---*---

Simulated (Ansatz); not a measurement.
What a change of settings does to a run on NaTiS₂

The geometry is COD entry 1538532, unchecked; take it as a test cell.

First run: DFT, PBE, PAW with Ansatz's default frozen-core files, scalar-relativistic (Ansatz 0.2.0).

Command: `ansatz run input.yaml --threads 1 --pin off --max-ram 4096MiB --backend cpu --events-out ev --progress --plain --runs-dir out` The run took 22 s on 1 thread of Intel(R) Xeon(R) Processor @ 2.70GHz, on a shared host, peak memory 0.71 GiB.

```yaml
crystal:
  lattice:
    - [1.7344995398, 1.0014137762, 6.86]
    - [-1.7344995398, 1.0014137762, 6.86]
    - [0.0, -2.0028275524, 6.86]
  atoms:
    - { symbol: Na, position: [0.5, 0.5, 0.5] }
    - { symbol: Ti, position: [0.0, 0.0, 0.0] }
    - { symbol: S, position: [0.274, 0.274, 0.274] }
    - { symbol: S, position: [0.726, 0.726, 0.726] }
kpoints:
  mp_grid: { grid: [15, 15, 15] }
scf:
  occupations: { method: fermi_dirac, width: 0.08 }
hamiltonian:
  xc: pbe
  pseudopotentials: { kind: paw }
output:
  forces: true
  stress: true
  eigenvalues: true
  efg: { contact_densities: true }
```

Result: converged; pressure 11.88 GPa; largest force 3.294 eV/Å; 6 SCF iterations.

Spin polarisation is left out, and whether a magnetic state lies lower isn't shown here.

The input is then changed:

---*---

• Exercise: Set the whole listing down again, unchanged.

• Exercise result:
Simulated (Ansatz); not a measurement.
What a change of settings does to a run on NaTiS₂

The geometry is COD entry 1538532, unchecked; take it as a test cell.

First run: DFT, PBE, PAW with Ansatz's default frozen-core files, scalar-relativistic (Ansatz 0.2.0).

Command: `ansatz run input.yaml --threads 1 --pin off --max-ram 4096MiB --backend cpu --events-out ev --progress --plain --runs-dir out` The run took 22 s on 1 thread of Intel(R) Xeon(R) Processor @ 2.70GHz, on a shared host, peak memory 0.71 GiB.

```yaml
crystal:
  lattice:
    - [1.7344995398, 1.0014137762, 6.86]
    - [-1.7344995398, 1.0014137762, 6.86]
    - [0.0, -2.0028275524, 6.86]
  atoms:
    - { symbol: Na, position: [0.5, 0.5, 0.5] }
    - { symbol: Ti, position: [0.0, 0.0, 0.0] }
    - { symbol: S, position: [0.274, 0.274, 0.274] }
    - { symbol: S, position: [0.726, 0.726, 0.726] }
kpoints:
  mp_grid: { grid: [15, 15, 15] }
scf:
  occupations: { method: fermi_dirac, width: 0.08 }
hamiltonian:
  xc: pbe
  pseudopotentials: { kind: paw }
output:
  forces: true
  stress: true
  eigenvalues: true
  efg: { contact_densities: true }
```

Result: converged; pressure 11.88 GPa; largest force 3.294 eV/Å; 6 SCF iterations.

Spin polarisation is left out, and whether a magnetic state lies lower isn't shown here.

The input is then changed:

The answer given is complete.